---- Entries provided

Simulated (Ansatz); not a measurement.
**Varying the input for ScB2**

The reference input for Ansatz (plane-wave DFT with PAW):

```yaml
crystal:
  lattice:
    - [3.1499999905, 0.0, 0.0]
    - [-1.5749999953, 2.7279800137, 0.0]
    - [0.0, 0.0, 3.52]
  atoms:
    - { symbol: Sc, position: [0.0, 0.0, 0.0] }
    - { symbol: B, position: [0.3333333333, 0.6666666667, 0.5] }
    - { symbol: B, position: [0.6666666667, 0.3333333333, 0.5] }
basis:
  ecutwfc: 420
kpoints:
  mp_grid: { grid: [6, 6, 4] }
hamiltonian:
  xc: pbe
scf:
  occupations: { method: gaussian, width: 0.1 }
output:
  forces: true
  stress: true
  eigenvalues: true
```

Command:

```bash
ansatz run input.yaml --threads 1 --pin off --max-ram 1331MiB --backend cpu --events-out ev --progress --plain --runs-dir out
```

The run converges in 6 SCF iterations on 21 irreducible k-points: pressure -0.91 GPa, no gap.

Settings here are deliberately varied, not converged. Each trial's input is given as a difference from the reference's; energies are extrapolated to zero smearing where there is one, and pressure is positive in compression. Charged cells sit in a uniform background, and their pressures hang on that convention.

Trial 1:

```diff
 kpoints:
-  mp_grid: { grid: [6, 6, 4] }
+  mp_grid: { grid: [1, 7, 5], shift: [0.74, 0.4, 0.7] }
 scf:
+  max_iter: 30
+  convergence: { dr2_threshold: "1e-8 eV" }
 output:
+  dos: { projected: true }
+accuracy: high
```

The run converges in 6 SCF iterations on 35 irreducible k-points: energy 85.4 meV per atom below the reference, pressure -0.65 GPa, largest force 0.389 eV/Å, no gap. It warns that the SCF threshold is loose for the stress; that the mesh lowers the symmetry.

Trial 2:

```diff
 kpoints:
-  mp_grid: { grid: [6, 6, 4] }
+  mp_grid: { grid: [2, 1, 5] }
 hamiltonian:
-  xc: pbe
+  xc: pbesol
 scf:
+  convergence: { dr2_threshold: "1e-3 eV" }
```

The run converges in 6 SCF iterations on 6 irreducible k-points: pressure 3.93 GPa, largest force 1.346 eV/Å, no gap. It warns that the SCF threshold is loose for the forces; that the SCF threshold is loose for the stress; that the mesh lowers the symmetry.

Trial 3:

--------

• _Work task_: Please copy, exactly and with nothing else, the lines above beginning at the line that has "The run converges in 6 SCF iterations on 21" and ending with the line that has "The run converges in 6 SCF iterations on 6".

• _Written answer_:
The run converges in 6 SCF iterations on 21 irreducible k-points: pressure -0.91 GPa, no gap.

Settings here are deliberately varied, not converged. Each trial's input is given as a difference from the reference's; energies are extrapolated to zero smearing where there is one, and pressure is positive in compression. Charged cells sit in a uniform background, and their pressures hang on that convention.

Trial 1:

```diff
 kpoints:
-  mp_grid: { grid: [6, 6, 4] }
+  mp_grid: { grid: [1, 7, 5], shift: [0.74, 0.4, 0.7] }
 scf:
+  max_iter: 30
+  convergence: { dr2_threshold: "1e-8 eV" }
 output:
+  dos: { projected: true }
+accuracy: high
```

The run converges in 6 SCF iterations on 35 irreducible k-points: energy 85.4 meV per atom below the reference, pressure -0.65 GPa, largest force 0.389 eV/Å, no gap. It warns that the SCF threshold is loose for the stress; that the mesh lowers the symmetry.

Trial 2:

```diff
 kpoints:
-  mp_grid: { grid: [6, 6, 4] }
+  mp_grid: { grid: [2, 1, 5] }
 hamiltonian:
-  xc: pbe
+  xc: pbesol
 scf:
+  convergence: { dr2_threshold: "1e-3 eV" }
```

The run converges in 6 SCF iterations on 6 irreducible k-points: pressure 3.93 GPa, largest force 1.346 eV/Å, no gap. It warns that the SCF threshold is loose for the forces; that the SCF threshold is loose for the stress; that the mesh lowers the symmetry.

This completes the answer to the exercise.